> **Work task**
Print every record word for word.

> **Data to examine**
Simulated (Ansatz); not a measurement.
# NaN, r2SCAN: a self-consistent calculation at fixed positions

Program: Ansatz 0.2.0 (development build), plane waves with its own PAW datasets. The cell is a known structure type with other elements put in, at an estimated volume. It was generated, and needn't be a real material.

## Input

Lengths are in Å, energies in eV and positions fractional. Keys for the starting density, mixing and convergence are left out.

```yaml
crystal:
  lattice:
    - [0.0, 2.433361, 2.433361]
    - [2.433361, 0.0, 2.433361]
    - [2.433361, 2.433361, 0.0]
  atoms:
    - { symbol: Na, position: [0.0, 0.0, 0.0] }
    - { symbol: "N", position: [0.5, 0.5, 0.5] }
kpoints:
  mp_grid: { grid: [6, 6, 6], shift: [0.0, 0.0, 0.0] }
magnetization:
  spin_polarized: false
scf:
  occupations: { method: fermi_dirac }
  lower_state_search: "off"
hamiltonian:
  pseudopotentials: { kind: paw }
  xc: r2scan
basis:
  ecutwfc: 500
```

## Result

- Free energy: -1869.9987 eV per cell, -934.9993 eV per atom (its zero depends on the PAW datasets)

> **Task result**
Simulated (Ansatz); not a measurement.
# NaN, r2SCAN: a self-consistent calculation at fixed positions

Program: Ansatz 0.2.0 (development build), plane waves with its own PAW datasets. The cell is a known structure type with other elements put in, at an estimated volume. It was generated, and needn't be a real material.

## Input

Lengths are in Å, energies in eV and positions fractional. Keys for the starting density, mixing and convergence are left out.

```yaml
crystal:
  lattice:
    - [0.0, 2.433361, 2.433361]
    - [2.433361, 0.0, 2.433361]
    - [2.433361, 2.433361, 0.0]
  atoms:
    - { symbol: Na, position: [0.0, 0.0, 0.0] }
    - { symbol: "N", position: [0.5, 0.5, 0.5] }
kpoints:
  mp_grid: { grid: [6, 6, 6], shift: [0.0, 0.0, 0.0] }
magnetization:
  spin_polarized: false
scf:
  occupations: { method: fermi_dirac }
  lower_state_search: "off"
hamiltonian:
  pseudopotentials: { kind: paw }
  xc: r2scan
basis:
  ecutwfc: 500
```

## Result

- Free energy: -1869.9987 eV per cell, -934.9993 eV per atom (its zero depends on the PAW datasets)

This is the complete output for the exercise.